- Source information:
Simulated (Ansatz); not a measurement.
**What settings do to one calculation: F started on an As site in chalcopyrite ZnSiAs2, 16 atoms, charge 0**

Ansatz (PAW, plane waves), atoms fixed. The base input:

- Work request:
Each line from the top of the entries above through the line containing "atoms, charge 0**" must be transcribed exactly, and no other line may appear.

- Worked solution:
Simulated (Ansatz); not a measurement.
**What settings do to one calculation: F started on an As site in chalcopyrite ZnSiAs2, 16 atoms, charge 0**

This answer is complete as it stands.